* RECORDED INFORMATION
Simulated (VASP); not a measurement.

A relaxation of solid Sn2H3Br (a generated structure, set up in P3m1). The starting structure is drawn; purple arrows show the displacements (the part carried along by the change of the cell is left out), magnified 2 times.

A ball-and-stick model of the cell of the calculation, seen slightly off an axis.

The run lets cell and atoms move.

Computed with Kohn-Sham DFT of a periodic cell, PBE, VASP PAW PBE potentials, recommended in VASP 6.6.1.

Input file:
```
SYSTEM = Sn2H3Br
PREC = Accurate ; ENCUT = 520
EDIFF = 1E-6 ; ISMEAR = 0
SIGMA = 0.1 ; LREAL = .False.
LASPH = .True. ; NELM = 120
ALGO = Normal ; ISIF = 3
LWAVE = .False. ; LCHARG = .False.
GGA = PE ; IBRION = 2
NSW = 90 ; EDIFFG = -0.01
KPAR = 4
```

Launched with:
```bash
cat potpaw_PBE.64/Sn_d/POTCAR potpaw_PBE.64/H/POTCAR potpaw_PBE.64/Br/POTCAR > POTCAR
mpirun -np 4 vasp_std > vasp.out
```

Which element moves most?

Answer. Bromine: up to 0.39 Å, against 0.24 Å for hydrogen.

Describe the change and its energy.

* BRIEF
For every record above, print an exact copy.

* RESPONSE
Simulated (VASP); not a measurement.

A relaxation of solid Sn2H3Br (a generated structure, set up in P3m1). The starting structure is drawn; purple arrows show the displacements (the part carried along by the change of the cell is left out), magnified 2 times.

A ball-and-stick model of the cell of the calculation, seen slightly off an axis.

The run lets cell and atoms move.

Computed with Kohn-Sham DFT of a periodic cell, PBE, VASP PAW PBE potentials, recommended in VASP 6.6.1.

Input file:
```
SYSTEM = Sn2H3Br
PREC = Accurate ; ENCUT = 520
EDIFF = 1E-6 ; ISMEAR = 0
SIGMA = 0.1 ; LREAL = .False.
LASPH = .True. ; NELM = 120
ALGO = Normal ; ISIF = 3
LWAVE = .False. ; LCHARG = .False.
GGA = PE ; IBRION = 2
NSW = 90 ; EDIFFG = -0.01
KPAR = 4
```

Launched with:
```bash
cat potpaw_PBE.64/Sn_d/POTCAR potpaw_PBE.64/H/POTCAR potpaw_PBE.64/Br/POTCAR > POTCAR
mpirun -np 4 vasp_std > vasp.out
```

Which element moves most?

Answer. Bromine: up to 0.39 Å, against 0.24 Å for hydrogen.

Describe the change and its energy.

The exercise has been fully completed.